**ASSIGNED TASK**
Once you find the line containing "single point |" in the data below, copy it and each following line exactly, up to and including the line containing "correction | no |", and nothing else.

**INFORMATION PROVIDED**
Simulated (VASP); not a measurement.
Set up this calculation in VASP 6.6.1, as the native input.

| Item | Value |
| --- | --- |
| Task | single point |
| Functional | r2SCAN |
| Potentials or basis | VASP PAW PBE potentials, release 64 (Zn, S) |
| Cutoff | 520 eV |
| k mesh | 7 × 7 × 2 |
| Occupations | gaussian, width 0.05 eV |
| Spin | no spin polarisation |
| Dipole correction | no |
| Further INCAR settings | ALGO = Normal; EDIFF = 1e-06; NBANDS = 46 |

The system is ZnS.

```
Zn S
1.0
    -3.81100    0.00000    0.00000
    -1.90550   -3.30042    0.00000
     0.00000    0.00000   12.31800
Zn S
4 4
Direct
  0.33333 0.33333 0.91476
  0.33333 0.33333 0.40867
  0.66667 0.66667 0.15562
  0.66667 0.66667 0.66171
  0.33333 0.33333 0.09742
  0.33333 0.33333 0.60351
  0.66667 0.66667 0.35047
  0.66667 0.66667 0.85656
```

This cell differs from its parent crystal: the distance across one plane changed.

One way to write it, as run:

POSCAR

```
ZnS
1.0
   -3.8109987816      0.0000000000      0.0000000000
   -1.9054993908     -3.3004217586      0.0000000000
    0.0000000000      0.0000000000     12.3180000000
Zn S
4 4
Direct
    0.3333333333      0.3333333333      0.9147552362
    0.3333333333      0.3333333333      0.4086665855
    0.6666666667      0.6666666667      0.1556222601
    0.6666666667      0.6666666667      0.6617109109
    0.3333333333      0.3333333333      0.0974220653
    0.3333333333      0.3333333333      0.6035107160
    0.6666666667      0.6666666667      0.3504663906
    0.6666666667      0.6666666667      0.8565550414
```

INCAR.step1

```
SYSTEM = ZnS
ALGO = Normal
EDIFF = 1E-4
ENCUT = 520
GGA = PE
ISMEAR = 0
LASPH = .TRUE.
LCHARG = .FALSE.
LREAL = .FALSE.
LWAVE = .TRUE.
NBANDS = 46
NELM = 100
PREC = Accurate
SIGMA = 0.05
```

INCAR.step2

**RESULT**
| Task | single point |
| Functional | r2SCAN |
| Potentials or basis | VASP PAW PBE potentials, release 64 (Zn, S) |
| Cutoff | 520 eV |
| k mesh | 7 × 7 × 2 |
| Occupations | gaussian, width 0.05 eV |
| Spin | no spin polarisation |
| Dipole correction | no |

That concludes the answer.